**EXERCISE:** Nothing but the lines from the start of the records through the line that contains "18.87 | -3.5 | -3.5 |" is to be copied, and each is to be copied exactly.

**SUPPLIED DATA:**
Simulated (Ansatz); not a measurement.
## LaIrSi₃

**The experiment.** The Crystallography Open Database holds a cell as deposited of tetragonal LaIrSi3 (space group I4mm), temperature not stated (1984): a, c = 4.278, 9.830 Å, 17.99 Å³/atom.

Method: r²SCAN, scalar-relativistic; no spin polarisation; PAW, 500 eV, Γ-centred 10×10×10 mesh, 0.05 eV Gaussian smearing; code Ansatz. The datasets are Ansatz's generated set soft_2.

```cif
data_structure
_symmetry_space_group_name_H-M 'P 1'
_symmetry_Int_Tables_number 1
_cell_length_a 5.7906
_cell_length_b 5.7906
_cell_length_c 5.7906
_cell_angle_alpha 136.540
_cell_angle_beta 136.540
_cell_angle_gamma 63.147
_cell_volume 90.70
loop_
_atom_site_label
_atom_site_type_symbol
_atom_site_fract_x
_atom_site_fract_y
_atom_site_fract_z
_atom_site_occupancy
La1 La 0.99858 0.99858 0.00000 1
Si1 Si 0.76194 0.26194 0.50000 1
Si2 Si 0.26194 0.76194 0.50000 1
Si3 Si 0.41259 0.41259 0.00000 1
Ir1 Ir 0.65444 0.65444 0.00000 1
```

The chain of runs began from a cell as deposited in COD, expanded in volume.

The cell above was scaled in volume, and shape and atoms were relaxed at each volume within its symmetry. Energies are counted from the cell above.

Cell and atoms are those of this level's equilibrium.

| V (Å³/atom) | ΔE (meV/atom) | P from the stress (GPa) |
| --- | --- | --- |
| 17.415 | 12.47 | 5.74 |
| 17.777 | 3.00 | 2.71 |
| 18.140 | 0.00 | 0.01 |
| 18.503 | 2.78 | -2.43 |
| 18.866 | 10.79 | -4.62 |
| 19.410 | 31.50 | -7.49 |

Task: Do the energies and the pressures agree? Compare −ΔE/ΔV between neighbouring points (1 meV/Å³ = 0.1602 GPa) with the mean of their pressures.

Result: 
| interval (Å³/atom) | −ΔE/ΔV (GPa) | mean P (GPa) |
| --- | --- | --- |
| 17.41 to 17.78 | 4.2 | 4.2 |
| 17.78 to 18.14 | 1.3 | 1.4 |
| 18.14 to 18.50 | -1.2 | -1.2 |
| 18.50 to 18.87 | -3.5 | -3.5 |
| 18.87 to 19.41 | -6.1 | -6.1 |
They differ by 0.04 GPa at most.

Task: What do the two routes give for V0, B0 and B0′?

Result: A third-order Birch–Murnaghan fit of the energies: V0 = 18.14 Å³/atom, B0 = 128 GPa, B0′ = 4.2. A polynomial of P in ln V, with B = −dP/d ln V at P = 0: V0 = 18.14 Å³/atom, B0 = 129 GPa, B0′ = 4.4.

**EXERCISE SOLUTION:**
Simulated (Ansatz); not a measurement.
## LaIrSi₃

**The experiment.** The Crystallography Open Database holds a cell as deposited of tetragonal LaIrSi3 (space group I4mm), temperature not stated (1984): a, c = 4.278, 9.830 Å, 17.99 Å³/atom.

Method: r²SCAN, scalar-relativistic; no spin polarisation; PAW, 500 eV, Γ-centred 10×10×10 mesh, 0.05 eV Gaussian smearing; code Ansatz. The datasets are Ansatz's generated set soft_2.

```cif
data_structure
_symmetry_space_group_name_H-M 'P 1'
_symmetry_Int_Tables_number 1
_cell_length_a 5.7906
_cell_length_b 5.7906
_cell_length_c 5.7906
_cell_angle_alpha 136.540
_cell_angle_beta 136.540
_cell_angle_gamma 63.147
_cell_volume 90.70
loop_
_atom_site_label
_atom_site_type_symbol
_atom_site_fract_x
_atom_site_fract_y
_atom_site_fract_z
_atom_site_occupancy
La1 La 0.99858 0.99858 0.00000 1
Si1 Si 0.76194 0.26194 0.50000 1
Si2 Si 0.26194 0.76194 0.50000 1
Si3 Si 0.41259 0.41259 0.00000 1
Ir1 Ir 0.65444 0.65444 0.00000 1
```

The chain of runs began from a cell as deposited in COD, expanded in volume.

The cell above was scaled in volume, and shape and atoms were relaxed at each volume within its symmetry. Energies are counted from the cell above.

Cell and atoms are those of this level's equilibrium.

| V (Å³/atom) | ΔE (meV/atom) | P from the stress (GPa) |
| --- | --- | --- |
| 17.415 | 12.47 | 5.74 |
| 17.777 | 3.00 | 2.71 |
| 18.140 | 0.00 | 0.01 |
| 18.503 | 2.78 | -2.43 |
| 18.866 | 10.79 | -4.62 |
| 19.410 | 31.50 | -7.49 |

Task: Do the energies and the pressures agree? Compare −ΔE/ΔV between neighbouring points (1 meV/Å³ = 0.1602 GPa) with the mean of their pressures.

Result: 
| interval (Å³/atom) | −ΔE/ΔV (GPa) | mean P (GPa) |
| --- | --- | --- |
| 17.41 to 17.78 | 4.2 | 4.2 |
| 17.78 to 18.14 | 1.3 | 1.4 |
| 18.14 to 18.50 | -1.2 | -1.2 |
| 18.50 to 18.87 | -3.5 | -3.5 |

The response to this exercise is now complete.